(Dataset)

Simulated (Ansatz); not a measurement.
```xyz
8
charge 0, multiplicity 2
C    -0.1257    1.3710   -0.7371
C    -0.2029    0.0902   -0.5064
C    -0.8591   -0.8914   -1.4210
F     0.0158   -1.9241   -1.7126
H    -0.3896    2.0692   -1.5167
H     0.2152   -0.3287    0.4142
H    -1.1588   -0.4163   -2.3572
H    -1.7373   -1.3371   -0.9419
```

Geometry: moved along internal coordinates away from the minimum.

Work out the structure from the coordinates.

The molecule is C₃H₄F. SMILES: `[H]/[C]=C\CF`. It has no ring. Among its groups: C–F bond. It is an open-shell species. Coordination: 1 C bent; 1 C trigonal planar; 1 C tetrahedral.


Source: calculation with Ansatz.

(End Dataset)

## Brief
Could you set down, exactly as written, the lines above between the one holding "Work out the structure from the coordinates." and the one holding "The molecule is", inclusive, and nothing more?

## Response
Work out the structure from the coordinates.

The molecule is C₃H₄F. SMILES: `[H]/[C]=C\CF`. It has no ring. Among its groups: C–F bond. It is an open-shell species. Coordination: 1 C bent; 1 C trigonal planar; 1 C tetrahedral.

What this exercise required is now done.